• **Available data**:
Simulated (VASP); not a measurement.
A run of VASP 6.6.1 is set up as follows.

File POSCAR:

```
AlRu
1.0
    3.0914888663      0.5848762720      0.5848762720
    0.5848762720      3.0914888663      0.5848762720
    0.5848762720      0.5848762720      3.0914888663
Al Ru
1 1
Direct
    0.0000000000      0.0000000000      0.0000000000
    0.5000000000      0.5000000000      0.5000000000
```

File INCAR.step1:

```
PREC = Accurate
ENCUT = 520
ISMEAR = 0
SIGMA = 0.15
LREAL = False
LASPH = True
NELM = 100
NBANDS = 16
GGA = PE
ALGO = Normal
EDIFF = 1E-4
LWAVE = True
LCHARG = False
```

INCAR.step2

• **Activity**:
Restate the entries. Match them exactly.

• **Reply**:
Simulated (VASP); not a measurement.
A run of VASP 6.6.1 is set up as follows.

File POSCAR:

```
AlRu
1.0
    3.0914888663      0.5848762720      0.5848762720
    0.5848762720      3.0914888663      0.5848762720
    0.5848762720      0.5848762720      3.0914888663
Al Ru
1 1
Direct
    0.0000000000      0.0000000000      0.0000000000
    0.5000000000      0.5000000000      0.5000000000
```

File INCAR.step1:

```
PREC = Accurate
ENCUT = 520
ISMEAR = 0
SIGMA = 0.15
LREAL = False
LASPH = True
NELM = 100
NBANDS = 16
GGA = PE
ALGO = Normal
EDIFF = 1E-4
LWAVE = True
LCHARG = False
```

INCAR.step2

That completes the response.